■ EXERCISE
Your answer must be an exact transcription of every entry.

■ LISTED RECORDS
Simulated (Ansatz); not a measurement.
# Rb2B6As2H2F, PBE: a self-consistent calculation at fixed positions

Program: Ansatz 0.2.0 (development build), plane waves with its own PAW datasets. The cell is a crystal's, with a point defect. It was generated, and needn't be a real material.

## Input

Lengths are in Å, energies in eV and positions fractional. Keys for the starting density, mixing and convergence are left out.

■ TASK ANSWER
Simulated (Ansatz); not a measurement.
# Rb2B6As2H2F, PBE: a self-consistent calculation at fixed positions

Program: Ansatz 0.2.0 (development build), plane waves with its own PAW datasets. The cell is a crystal's, with a point defect. It was generated, and needn't be a real material.

## Input

Lengths are in Å, energies in eV and positions fractional. Keys for the starting density, mixing and convergence are left out.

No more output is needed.